* **Assignment**:
Write out the listing below exactly, beginning at its first line and ending with the line that contains "Interatomic potentials scored".

::::::::
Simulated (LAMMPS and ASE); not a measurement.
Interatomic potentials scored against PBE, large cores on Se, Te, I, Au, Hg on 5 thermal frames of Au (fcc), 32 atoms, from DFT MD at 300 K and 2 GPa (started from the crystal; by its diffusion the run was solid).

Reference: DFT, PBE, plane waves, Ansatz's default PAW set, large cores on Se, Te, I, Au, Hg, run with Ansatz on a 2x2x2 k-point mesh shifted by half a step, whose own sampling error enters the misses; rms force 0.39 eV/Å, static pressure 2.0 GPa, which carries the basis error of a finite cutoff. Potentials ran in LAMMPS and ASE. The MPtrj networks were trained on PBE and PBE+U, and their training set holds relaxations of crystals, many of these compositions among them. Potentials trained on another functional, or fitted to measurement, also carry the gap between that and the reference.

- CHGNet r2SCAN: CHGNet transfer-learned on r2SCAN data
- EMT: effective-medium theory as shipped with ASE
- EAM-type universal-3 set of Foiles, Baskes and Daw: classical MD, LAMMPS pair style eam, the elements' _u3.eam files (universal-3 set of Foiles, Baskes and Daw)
::::::::

* **Task answer**:
Simulated (LAMMPS and ASE); not a measurement.
Interatomic potentials scored against PBE, large cores on Se, Te, I, Au, Hg on 5 thermal frames of Au (fcc), 32 atoms, from DFT MD at 300 K and 2 GPa (started from the crystal; by its diffusion the run was solid).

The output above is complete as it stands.